-------

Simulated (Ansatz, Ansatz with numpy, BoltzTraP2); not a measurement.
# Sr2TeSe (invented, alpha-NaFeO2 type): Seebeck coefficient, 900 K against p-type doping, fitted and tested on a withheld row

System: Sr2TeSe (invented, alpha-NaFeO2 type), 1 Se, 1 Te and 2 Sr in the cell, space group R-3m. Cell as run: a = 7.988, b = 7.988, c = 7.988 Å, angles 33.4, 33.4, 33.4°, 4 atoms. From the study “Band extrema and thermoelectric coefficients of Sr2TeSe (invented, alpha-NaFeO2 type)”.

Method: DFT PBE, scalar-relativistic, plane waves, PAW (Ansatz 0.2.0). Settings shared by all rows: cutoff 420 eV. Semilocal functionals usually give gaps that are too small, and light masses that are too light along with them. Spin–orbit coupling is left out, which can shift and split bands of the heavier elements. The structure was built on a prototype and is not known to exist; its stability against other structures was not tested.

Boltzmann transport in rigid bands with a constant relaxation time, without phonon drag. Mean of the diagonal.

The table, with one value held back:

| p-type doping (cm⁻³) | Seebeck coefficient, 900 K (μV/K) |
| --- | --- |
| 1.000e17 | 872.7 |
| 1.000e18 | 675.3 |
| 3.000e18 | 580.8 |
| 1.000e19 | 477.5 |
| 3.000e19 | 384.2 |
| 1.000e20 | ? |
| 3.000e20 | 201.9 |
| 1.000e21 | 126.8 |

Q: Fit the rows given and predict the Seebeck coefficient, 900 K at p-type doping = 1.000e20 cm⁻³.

-------

→ Assignment:
Go back to the listing above. Copy word for word the lines from the one with "The table, with" through the one with "1.000e21 | 126.8 |", and nothing more.

→ Task answer:
The table, with one value held back:

| p-type doping (cm⁻³) | Seebeck coefficient, 900 K (μV/K) |
| --- | --- |
| 1.000e17 | 872.7 |
| 1.000e18 | 675.3 |
| 3.000e18 | 580.8 |
| 1.000e19 | 477.5 |
| 3.000e19 | 384.2 |
| 1.000e20 | ? |
| 3.000e20 | 201.9 |
| 1.000e21 | 126.8 |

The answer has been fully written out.